=== MATERIAL SUPPLIED ===
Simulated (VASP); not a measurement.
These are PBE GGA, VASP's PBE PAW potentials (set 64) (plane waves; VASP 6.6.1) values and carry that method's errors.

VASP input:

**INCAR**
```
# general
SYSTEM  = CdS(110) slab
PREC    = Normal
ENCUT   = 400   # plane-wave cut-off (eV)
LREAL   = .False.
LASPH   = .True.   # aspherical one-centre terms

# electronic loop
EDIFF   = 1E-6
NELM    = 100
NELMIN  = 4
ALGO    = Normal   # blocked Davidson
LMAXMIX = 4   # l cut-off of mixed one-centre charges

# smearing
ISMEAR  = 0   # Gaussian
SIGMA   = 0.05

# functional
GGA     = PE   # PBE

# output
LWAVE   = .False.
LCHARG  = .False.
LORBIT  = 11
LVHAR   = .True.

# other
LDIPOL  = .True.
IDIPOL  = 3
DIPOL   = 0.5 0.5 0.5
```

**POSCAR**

=== BRIEF ===
Copy every record exactly, leaving each line intact.

=== RESPONSE AREA ===
Simulated (VASP); not a measurement.
These are PBE GGA, VASP's PBE PAW potentials (set 64) (plane waves; VASP 6.6.1) values and carry that method's errors.

VASP input:

**INCAR**
```
# general
SYSTEM  = CdS(110) slab
PREC    = Normal
ENCUT   = 400   # plane-wave cut-off (eV)
LREAL   = .False.
LASPH   = .True.   # aspherical one-centre terms

# electronic loop
EDIFF   = 1E-6
NELM    = 100
NELMIN  = 4
ALGO    = Normal   # blocked Davidson
LMAXMIX = 4   # l cut-off of mixed one-centre charges

# smearing
ISMEAR  = 0   # Gaussian
SIGMA   = 0.05

# functional
GGA     = PE   # PBE

# output
LWAVE   = .False.
LCHARG  = .False.
LORBIT  = 11
LVHAR   = .True.

# other
LDIPOL  = .True.
IDIPOL  = 3
DIPOL   = 0.5 0.5 0.5
```

**POSCAR**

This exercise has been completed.